Information shown
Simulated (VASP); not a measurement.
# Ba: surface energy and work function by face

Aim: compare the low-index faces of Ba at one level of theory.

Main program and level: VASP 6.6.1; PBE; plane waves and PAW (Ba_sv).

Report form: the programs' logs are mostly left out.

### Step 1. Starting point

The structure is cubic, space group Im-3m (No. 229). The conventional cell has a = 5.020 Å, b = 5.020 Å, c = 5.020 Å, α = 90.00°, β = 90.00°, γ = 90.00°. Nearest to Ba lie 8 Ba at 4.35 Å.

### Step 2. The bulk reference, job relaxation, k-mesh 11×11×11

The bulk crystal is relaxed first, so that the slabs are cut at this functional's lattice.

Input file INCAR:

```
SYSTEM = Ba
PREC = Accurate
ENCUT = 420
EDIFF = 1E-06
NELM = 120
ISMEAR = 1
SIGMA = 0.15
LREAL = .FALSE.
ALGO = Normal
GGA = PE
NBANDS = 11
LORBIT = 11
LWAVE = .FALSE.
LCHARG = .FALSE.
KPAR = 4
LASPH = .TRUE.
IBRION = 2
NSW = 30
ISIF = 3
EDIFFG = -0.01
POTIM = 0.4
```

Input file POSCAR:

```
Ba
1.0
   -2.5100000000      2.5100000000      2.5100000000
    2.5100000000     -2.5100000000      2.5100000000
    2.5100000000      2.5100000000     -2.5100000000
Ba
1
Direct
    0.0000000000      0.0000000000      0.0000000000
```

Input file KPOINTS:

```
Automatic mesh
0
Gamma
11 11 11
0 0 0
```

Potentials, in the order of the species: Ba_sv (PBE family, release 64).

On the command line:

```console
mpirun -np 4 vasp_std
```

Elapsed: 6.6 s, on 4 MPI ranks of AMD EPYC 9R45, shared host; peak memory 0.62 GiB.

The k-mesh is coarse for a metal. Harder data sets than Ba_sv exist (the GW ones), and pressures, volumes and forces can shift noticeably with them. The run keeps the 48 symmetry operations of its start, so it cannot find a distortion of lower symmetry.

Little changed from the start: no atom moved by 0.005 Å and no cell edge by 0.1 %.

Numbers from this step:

Work order
Give the lines again, exactly as they stand, from the beginning of the data through the line with "### Step 1. Starting point".

Written solution
Simulated (VASP); not a measurement.
# Ba: surface energy and work function by face

Aim: compare the low-index faces of Ba at one level of theory.

Main program and level: VASP 6.6.1; PBE; plane waves and PAW (Ba_sv).

Report form: the programs' logs are mostly left out.

### Step 1. Starting point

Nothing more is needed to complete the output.